Requirement >>
Starting at the top line and ending at the last, restate the records exactly.

[Extracted data Boundary: Start]
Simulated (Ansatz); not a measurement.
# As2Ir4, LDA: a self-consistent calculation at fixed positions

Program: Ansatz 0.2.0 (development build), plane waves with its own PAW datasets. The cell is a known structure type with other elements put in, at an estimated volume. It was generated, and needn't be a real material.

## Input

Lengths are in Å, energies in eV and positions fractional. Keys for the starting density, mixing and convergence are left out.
[Extracted data Boundary: End]

Written response >>
Simulated (Ansatz); not a measurement.
# As2Ir4, LDA: a self-consistent calculation at fixed positions

Program: Ansatz 0.2.0 (development build), plane waves with its own PAW datasets. The cell is a known structure type with other elements put in, at an estimated volume. It was generated, and needn't be a real material.

## Input

Lengths are in Å, energies in eV and positions fractional. Keys for the starting density, mixing and convergence are left out.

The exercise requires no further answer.